** Provided records **
^^^^^^^^
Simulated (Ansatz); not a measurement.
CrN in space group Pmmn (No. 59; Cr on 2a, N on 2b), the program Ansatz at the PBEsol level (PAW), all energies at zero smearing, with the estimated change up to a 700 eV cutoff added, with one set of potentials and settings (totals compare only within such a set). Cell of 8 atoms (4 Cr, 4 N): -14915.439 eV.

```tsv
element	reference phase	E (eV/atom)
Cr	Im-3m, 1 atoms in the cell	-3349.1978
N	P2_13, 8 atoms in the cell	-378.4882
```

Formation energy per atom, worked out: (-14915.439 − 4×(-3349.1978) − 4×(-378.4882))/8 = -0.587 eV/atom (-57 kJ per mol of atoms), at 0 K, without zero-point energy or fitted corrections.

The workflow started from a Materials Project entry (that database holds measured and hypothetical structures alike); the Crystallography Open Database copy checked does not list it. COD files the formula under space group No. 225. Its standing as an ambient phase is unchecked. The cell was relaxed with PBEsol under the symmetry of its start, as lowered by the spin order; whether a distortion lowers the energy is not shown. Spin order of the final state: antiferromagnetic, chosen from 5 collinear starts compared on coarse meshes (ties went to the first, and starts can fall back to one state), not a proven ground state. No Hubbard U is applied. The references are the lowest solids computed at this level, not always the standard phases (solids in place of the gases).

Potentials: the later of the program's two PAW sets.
^^^^^^^^

** Work request **
Give back exactly what runs from the first line of the listing above to the line that contains "The workflow started", keeping both end lines.

** Exercise output **
Simulated (Ansatz); not a measurement.
CrN in space group Pmmn (No. 59; Cr on 2a, N on 2b), the program Ansatz at the PBEsol level (PAW), all energies at zero smearing, with the estimated change up to a 700 eV cutoff added, with one set of potentials and settings (totals compare only within such a set). Cell of 8 atoms (4 Cr, 4 N): -14915.439 eV.

```tsv
element	reference phase	E (eV/atom)
Cr	Im-3m, 1 atoms in the cell	-3349.1978
N	P2_13, 8 atoms in the cell	-378.4882
```

Formation energy per atom, worked out: (-14915.439 − 4×(-3349.1978) − 4×(-378.4882))/8 = -0.587 eV/atom (-57 kJ per mol of atoms), at 0 K, without zero-point energy or fitted corrections.

The workflow started from a Materials Project entry (that database holds measured and hypothetical structures alike); the Crystallography Open Database copy checked does not list it. COD files the formula under space group No. 225. Its standing as an ambient phase is unchecked. The cell was relaxed with PBEsol under the symmetry of its start, as lowered by the spin order; whether a distortion lowers the energy is not shown. Spin order of the final state: antiferromagnetic, chosen from 5 collinear starts compared on coarse meshes (ties went to the first, and starts can fall back to one state), not a proven ground state. No Hubbard U is applied. The references are the lowest solids computed at this level, not always the standard phases (solids in place of the gases).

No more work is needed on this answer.